START Provided records

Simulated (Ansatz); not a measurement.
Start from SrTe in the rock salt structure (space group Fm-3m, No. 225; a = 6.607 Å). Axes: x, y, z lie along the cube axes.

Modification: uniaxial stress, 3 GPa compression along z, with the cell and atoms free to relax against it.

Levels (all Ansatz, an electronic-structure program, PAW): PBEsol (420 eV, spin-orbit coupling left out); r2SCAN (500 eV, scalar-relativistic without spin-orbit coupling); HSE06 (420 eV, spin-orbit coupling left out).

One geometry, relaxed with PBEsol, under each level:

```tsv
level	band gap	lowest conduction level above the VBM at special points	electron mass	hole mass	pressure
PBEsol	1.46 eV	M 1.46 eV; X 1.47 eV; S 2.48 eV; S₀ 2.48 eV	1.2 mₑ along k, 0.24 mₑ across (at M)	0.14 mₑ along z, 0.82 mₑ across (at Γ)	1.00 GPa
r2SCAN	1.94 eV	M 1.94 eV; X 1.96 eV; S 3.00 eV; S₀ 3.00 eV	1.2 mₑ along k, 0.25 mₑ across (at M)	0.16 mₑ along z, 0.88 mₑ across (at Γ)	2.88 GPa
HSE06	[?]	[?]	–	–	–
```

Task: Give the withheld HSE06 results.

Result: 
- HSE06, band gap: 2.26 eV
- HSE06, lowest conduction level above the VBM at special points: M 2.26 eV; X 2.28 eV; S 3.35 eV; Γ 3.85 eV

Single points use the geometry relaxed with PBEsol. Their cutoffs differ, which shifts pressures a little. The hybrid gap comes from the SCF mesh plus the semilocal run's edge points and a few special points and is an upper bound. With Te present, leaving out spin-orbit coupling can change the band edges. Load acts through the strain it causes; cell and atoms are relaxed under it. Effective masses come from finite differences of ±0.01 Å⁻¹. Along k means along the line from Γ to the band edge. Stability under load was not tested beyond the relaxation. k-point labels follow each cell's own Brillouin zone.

END Provided records

#### Work item
Your answer should be the lines of the listing above between the line holding "One geometry, relaxed" and the line holding "- HSE06, lowest", inclusive, restated word for word and alone.

#### Answer area
One geometry, relaxed with PBEsol, under each level:

```tsv
level	band gap	lowest conduction level above the VBM at special points	electron mass	hole mass	pressure
PBEsol	1.46 eV	M 1.46 eV; X 1.47 eV; S 2.48 eV; S₀ 2.48 eV	1.2 mₑ along k, 0.24 mₑ across (at M)	0.14 mₑ along z, 0.82 mₑ across (at Γ)	1.00 GPa
r2SCAN	1.94 eV	M 1.94 eV; X 1.96 eV; S 3.00 eV; S₀ 3.00 eV	1.2 mₑ along k, 0.25 mₑ across (at M)	0.16 mₑ along z, 0.88 mₑ across (at Γ)	2.88 GPa
HSE06	[?]	[?]	–	–	–
```

Task: Give the withheld HSE06 results.

Result: 
- HSE06, band gap: 2.26 eV
- HSE06, lowest conduction level above the VBM at special points: M 2.26 eV; X 2.28 eV; S 3.35 eV; Γ 3.85 eV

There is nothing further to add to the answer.